Restate word for word every line from the top of the data below down through the line that holds "All energies are".

----- Data listing
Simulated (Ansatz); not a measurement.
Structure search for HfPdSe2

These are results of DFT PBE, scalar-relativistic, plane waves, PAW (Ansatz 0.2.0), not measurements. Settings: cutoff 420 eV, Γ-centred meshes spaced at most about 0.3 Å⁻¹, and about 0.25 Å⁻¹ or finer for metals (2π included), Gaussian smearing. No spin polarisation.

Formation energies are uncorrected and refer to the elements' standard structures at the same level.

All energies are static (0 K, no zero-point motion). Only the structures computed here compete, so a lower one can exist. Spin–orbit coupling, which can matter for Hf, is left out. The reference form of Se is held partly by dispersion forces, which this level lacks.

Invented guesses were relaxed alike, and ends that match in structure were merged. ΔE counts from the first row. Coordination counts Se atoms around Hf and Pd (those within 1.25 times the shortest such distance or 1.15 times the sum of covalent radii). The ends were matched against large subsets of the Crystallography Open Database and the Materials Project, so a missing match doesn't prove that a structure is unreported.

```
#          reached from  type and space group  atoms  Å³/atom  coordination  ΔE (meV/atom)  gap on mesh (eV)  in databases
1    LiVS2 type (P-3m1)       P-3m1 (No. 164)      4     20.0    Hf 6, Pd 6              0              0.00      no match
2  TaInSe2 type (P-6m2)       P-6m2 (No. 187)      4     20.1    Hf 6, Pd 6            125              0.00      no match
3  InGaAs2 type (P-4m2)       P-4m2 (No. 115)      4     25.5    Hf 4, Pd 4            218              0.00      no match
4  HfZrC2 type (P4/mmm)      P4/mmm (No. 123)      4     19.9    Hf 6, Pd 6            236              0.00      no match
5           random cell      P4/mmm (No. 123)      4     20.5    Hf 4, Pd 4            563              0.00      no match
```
----------

**Written solution:**
Simulated (Ansatz); not a measurement.
Structure search for HfPdSe2

These are results of DFT PBE, scalar-relativistic, plane waves, PAW (Ansatz 0.2.0), not measurements. Settings: cutoff 420 eV, Γ-centred meshes spaced at most about 0.3 Å⁻¹, and about 0.25 Å⁻¹ or finer for metals (2π included), Gaussian smearing. No spin polarisation.

Formation energies are uncorrected and refer to the elements' standard structures at the same level.

All energies are static (0 K, no zero-point motion). Only the structures computed here compete, so a lower one can exist. Spin–orbit coupling, which can matter for Hf, is left out. The reference form of Se is held partly by dispersion forces, which this level lacks.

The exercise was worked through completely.